Study material below:

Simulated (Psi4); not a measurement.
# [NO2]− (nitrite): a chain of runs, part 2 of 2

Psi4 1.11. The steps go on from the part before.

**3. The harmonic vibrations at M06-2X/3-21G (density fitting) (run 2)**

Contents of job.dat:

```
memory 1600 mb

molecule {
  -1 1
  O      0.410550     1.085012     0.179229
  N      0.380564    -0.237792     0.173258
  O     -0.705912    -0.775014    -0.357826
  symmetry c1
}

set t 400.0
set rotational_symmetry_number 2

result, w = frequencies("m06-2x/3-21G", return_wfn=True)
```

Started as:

End of Study material.

Every line of the data must be reproduced exactly.

- **Exercise output**:
Simulated (Psi4); not a measurement.
# [NO2]− (nitrite): a chain of runs, part 2 of 2

Psi4 1.11. The steps go on from the part before.

**3. The harmonic vibrations at M06-2X/3-21G (density fitting) (run 2)**

Contents of job.dat:

```
memory 1600 mb

molecule {
  -1 1
  O      0.410550     1.085012     0.179229
  N      0.380564    -0.237792     0.173258
  O     -0.705912    -0.775014    -0.357826
  symmetry c1
}

set t 400.0
set rotational_symmetry_number 2

result, w = frequencies("m06-2x/3-21G", return_wfn=True)
```

Started as:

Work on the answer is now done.